Requirement: For the data below, restate word for word only the lines from the line containing "This is the" through the line containing "All numbers below", both ends included.

Data records:
################

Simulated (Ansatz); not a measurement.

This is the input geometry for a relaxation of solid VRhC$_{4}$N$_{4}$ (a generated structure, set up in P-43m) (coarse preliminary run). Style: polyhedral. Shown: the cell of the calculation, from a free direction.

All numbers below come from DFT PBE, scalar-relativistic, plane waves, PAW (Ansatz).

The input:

################

Task output:
This is the input geometry for a relaxation of solid VRhC$_{4}$N$_{4}$ (a generated structure, set up in P-43m) (coarse preliminary run). Style: polyhedral. Shown: the cell of the calculation, from a free direction.

All numbers below come from DFT PBE, scalar-relativistic, plane waves, PAW (Ansatz).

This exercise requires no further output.